## EXERCISE
The data below is to be copied exactly, line by line.

================
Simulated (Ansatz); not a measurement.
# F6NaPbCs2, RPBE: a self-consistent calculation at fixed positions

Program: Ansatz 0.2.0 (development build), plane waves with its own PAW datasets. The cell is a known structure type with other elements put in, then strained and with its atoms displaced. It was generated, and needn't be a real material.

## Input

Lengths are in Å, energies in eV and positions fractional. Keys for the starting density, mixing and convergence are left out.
================

## RESPONSE
Simulated (Ansatz); not a measurement.
# F6NaPbCs2, RPBE: a self-consistent calculation at fixed positions

Program: Ansatz 0.2.0 (development build), plane waves with its own PAW datasets. The cell is a known structure type with other elements put in, then strained and with its atoms displaced. It was generated, and needn't be a real material.

## Input

Lengths are in Å, energies in eV and positions fractional. Keys for the starting density, mixing and convergence are left out.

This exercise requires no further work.